### Records supplied
┄┄┄┄┄┄

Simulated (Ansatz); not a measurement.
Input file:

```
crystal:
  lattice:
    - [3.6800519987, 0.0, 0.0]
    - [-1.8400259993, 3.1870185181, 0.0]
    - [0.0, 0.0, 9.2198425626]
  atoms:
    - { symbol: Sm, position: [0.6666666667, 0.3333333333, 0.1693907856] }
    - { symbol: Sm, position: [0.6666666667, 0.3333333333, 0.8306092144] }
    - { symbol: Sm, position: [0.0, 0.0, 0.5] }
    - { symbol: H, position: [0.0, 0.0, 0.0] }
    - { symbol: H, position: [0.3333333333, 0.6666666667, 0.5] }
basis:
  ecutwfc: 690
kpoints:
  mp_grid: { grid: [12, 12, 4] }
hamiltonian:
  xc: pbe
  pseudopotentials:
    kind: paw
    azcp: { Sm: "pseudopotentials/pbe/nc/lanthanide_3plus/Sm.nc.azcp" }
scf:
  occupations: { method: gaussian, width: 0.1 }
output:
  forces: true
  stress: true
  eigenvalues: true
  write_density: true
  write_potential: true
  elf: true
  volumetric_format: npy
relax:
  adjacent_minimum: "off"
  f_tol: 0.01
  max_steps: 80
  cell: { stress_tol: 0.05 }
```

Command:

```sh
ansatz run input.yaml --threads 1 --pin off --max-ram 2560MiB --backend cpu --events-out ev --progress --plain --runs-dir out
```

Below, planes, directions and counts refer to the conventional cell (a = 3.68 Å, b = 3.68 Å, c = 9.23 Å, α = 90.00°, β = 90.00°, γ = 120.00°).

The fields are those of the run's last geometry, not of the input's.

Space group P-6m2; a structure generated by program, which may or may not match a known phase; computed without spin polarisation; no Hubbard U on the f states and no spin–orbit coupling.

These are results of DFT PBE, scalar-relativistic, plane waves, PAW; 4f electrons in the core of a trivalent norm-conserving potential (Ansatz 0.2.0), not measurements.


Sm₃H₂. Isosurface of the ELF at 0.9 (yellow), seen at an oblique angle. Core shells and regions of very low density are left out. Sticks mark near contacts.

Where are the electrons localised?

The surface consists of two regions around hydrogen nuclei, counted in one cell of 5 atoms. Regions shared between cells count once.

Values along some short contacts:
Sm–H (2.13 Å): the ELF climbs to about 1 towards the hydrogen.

┄┄┄┄┄┄

### Assigned task
From the first line of the records to the line containing "The fields are", inclusive, transcribe everything exactly and leave out the rest.

### Answer space
Simulated (Ansatz); not a measurement.
Input file:

```
crystal:
  lattice:
    - [3.6800519987, 0.0, 0.0]
    - [-1.8400259993, 3.1870185181, 0.0]
    - [0.0, 0.0, 9.2198425626]
  atoms:
    - { symbol: Sm, position: [0.6666666667, 0.3333333333, 0.1693907856] }
    - { symbol: Sm, position: [0.6666666667, 0.3333333333, 0.8306092144] }
    - { symbol: Sm, position: [0.0, 0.0, 0.5] }
    - { symbol: H, position: [0.0, 0.0, 0.0] }
    - { symbol: H, position: [0.3333333333, 0.6666666667, 0.5] }
basis:
  ecutwfc: 690
kpoints:
  mp_grid: { grid: [12, 12, 4] }
hamiltonian:
  xc: pbe
  pseudopotentials:
    kind: paw
    azcp: { Sm: "pseudopotentials/pbe/nc/lanthanide_3plus/Sm.nc.azcp" }
scf:
  occupations: { method: gaussian, width: 0.1 }
output:
  forces: true
  stress: true
  eigenvalues: true
  write_density: true
  write_potential: true
  elf: true
  volumetric_format: npy
relax:
  adjacent_minimum: "off"
  f_tol: 0.01
  max_steps: 80
  cell: { stress_tol: 0.05 }
```

Command:

```sh
ansatz run input.yaml --threads 1 --pin off --max-ram 2560MiB --backend cpu --events-out ev --progress --plain --runs-dir out
```

Below, planes, directions and counts refer to the conventional cell (a = 3.68 Å, b = 3.68 Å, c = 9.23 Å, α = 90.00°, β = 90.00°, γ = 120.00°).

The fields are those of the run's last geometry, not of the input's.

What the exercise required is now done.